* * * *

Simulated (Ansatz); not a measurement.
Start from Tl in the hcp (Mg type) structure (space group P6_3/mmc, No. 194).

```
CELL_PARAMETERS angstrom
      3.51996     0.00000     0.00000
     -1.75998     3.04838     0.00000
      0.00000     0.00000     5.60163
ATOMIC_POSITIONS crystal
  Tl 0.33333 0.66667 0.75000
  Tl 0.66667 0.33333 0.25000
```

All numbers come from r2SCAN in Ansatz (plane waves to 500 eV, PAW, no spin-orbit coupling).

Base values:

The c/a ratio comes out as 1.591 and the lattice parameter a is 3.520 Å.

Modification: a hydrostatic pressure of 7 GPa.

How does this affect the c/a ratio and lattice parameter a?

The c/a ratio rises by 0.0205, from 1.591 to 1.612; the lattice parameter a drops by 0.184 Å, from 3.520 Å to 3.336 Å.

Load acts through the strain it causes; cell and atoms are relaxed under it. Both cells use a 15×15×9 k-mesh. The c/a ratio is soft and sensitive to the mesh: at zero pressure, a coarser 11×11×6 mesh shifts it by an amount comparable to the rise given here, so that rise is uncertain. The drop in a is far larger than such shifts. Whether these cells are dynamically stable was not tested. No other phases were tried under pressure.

* * * *

▸ Assignment: Would you reproduce all the entries exactly?

▸ Written solution:
Simulated (Ansatz); not a measurement.
Start from Tl in the hcp (Mg type) structure (space group P6_3/mmc, No. 194).

```
CELL_PARAMETERS angstrom
      3.51996     0.00000     0.00000
     -1.75998     3.04838     0.00000
      0.00000     0.00000     5.60163
ATOMIC_POSITIONS crystal
  Tl 0.33333 0.66667 0.75000
  Tl 0.66667 0.33333 0.25000
```

All numbers come from r2SCAN in Ansatz (plane waves to 500 eV, PAW, no spin-orbit coupling).

Base values:

The c/a ratio comes out as 1.591 and the lattice parameter a is 3.520 Å.

Modification: a hydrostatic pressure of 7 GPa.

How does this affect the c/a ratio and lattice parameter a?

The c/a ratio rises by 0.0205, from 1.591 to 1.612; the lattice parameter a drops by 0.184 Å, from 3.520 Å to 3.336 Å.

Load acts through the strain it causes; cell and atoms are relaxed under it. Both cells use a 15×15×9 k-mesh. The c/a ratio is soft and sensitive to the mesh: at zero pressure, a coarser 11×11×6 mesh shifts it by an amount comparable to the rise given here, so that rise is uncertain. The drop in a is far larger than such shifts. Whether these cells are dynamically stable was not tested. No other phases were tried under pressure.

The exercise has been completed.